DATA RECORDS:
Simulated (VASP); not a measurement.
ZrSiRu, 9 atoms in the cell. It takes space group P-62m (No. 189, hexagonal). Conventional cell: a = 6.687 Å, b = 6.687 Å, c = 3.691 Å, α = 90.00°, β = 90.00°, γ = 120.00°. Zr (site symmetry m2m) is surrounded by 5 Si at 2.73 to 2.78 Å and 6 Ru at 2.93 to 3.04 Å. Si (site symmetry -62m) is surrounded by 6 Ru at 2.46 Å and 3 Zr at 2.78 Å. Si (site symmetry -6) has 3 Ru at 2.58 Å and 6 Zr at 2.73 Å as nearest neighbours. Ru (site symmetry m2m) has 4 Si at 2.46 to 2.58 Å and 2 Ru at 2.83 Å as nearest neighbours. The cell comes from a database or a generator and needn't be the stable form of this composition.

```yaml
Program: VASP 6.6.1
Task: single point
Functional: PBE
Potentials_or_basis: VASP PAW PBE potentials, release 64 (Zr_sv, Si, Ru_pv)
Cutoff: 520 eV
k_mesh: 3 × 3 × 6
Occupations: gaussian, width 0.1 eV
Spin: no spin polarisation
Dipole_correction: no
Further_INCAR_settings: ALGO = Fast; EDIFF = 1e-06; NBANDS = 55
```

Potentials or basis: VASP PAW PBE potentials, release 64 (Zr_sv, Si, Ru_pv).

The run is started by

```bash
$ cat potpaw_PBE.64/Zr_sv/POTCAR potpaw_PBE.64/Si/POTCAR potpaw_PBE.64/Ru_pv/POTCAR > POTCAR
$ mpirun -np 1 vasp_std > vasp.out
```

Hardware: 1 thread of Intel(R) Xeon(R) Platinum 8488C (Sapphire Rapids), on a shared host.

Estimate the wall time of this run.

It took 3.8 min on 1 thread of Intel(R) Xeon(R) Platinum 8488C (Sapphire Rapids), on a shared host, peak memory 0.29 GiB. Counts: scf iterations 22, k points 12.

REQUIRED ACTION:
Send back the lines of the records word for word, from the very first through the line containing "Estimate the wall time of this run.".

WRITTEN REPLY:
Simulated (VASP); not a measurement.
ZrSiRu, 9 atoms in the cell. It takes space group P-62m (No. 189, hexagonal). Conventional cell: a = 6.687 Å, b = 6.687 Å, c = 3.691 Å, α = 90.00°, β = 90.00°, γ = 120.00°. Zr (site symmetry m2m) is surrounded by 5 Si at 2.73 to 2.78 Å and 6 Ru at 2.93 to 3.04 Å. Si (site symmetry -62m) is surrounded by 6 Ru at 2.46 Å and 3 Zr at 2.78 Å. Si (site symmetry -6) has 3 Ru at 2.58 Å and 6 Zr at 2.73 Å as nearest neighbours. Ru (site symmetry m2m) has 4 Si at 2.46 to 2.58 Å and 2 Ru at 2.83 Å as nearest neighbours. The cell comes from a database or a generator and needn't be the stable form of this composition.

```yaml
Program: VASP 6.6.1
Task: single point
Functional: PBE
Potentials_or_basis: VASP PAW PBE potentials, release 64 (Zr_sv, Si, Ru_pv)
Cutoff: 520 eV
k_mesh: 3 × 3 × 6
Occupations: gaussian, width 0.1 eV
Spin: no spin polarisation
Dipole_correction: no
Further_INCAR_settings: ALGO = Fast; EDIFF = 1e-06; NBANDS = 55
```

Potentials or basis: VASP PAW PBE potentials, release 64 (Zr_sv, Si, Ru_pv).

The run is started by

```bash
$ cat potpaw_PBE.64/Zr_sv/POTCAR potpaw_PBE.64/Si/POTCAR potpaw_PBE.64/Ru_pv/POTCAR > POTCAR
$ mpirun -np 1 vasp_std > vasp.out
```

Hardware: 1 thread of Intel(R) Xeon(R) Platinum 8488C (Sapphire Rapids), on a shared host.

Estimate the wall time of this run.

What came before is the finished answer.